**ACTION ITEM**
With nothing added or left out, output the listing that follows.

**DATASET EXTRACT**
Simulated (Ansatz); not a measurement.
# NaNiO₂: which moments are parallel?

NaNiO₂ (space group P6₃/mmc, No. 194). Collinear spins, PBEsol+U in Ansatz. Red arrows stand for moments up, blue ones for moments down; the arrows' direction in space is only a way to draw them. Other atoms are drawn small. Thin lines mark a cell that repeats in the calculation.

**TASK OUTPUT**
Simulated (Ansatz); not a measurement.
# NaNiO₂: which moments are parallel?

NaNiO₂ (space group P6₃/mmc, No. 194). Collinear spins, PBEsol+U in Ansatz. Red arrows stand for moments up, blue ones for moments down; the arrows' direction in space is only a way to draw them. Other atoms are drawn small. Thin lines mark a cell that repeats in the calculation.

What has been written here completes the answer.